[REQUIRED ACTION] Set down every entry below exactly as it stands.

.....
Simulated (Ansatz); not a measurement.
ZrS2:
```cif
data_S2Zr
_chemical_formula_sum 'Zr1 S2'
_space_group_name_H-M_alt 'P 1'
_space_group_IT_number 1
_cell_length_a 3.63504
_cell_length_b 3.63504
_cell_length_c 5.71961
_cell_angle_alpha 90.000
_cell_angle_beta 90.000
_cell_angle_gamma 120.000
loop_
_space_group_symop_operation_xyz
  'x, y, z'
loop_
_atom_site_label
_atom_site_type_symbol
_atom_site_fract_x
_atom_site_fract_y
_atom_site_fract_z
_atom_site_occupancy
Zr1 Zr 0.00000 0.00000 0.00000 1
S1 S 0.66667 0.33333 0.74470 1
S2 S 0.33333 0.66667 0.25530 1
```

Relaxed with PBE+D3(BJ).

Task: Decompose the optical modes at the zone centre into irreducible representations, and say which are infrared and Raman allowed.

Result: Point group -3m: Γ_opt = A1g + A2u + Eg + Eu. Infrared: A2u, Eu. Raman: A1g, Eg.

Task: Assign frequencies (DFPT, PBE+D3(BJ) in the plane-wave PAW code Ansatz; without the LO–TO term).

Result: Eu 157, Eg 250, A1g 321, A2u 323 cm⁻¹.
.....

[YOUR RESPONSE]
Simulated (Ansatz); not a measurement.
ZrS2:
```cif
data_S2Zr
_chemical_formula_sum 'Zr1 S2'
_space_group_name_H-M_alt 'P 1'
_space_group_IT_number 1
_cell_length_a 3.63504
_cell_length_b 3.63504
_cell_length_c 5.71961
_cell_angle_alpha 90.000
_cell_angle_beta 90.000
_cell_angle_gamma 120.000
loop_
_space_group_symop_operation_xyz
  'x, y, z'
loop_
_atom_site_label
_atom_site_type_symbol
_atom_site_fract_x
_atom_site_fract_y
_atom_site_fract_z
_atom_site_occupancy
Zr1 Zr 0.00000 0.00000 0.00000 1
S1 S 0.66667 0.33333 0.74470 1
S2 S 0.33333 0.66667 0.25530 1
```

Relaxed with PBE+D3(BJ).

Task: Decompose the optical modes at the zone centre into irreducible representations, and say which are infrared and Raman allowed.

Result: Point group -3m: Γ_opt = A1g + A2u + Eg + Eu. Infrared: A2u, Eu. Raman: A1g, Eg.

Task: Assign frequencies (DFPT, PBE+D3(BJ) in the plane-wave PAW code Ansatz; without the LO–TO term).

Result: Eu 157, Eg 250, A1g 321, A2u 323 cm⁻¹.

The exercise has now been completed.